*EXERCISE*.
Repeat exactly the lines below that lie between the line with "Among the reflections" and the line with "This is not", counting both of those lines as part of the answer.

*ENTRIES SHOWN*.
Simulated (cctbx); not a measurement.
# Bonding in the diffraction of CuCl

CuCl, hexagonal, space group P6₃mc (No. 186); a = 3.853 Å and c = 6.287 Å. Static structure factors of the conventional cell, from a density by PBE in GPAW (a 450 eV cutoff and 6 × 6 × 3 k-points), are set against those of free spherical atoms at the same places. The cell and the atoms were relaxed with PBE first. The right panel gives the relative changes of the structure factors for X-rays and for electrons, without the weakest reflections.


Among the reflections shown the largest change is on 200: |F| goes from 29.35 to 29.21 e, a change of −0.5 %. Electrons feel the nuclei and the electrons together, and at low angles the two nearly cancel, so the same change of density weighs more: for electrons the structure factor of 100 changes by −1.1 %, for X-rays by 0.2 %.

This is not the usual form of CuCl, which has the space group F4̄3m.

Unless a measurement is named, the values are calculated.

*TASK ANSWER*.
Among the reflections shown the largest change is on 200: |F| goes from 29.35 to 29.21 e, a change of −0.5 %. Electrons feel the nuclei and the electrons together, and at low angles the two nearly cancel, so the same change of density weighs more: for electrons the structure factor of 100 changes by −1.1 %, for X-rays by 0.2 %.

This is not the usual form of CuCl, which has the space group F4̄3m.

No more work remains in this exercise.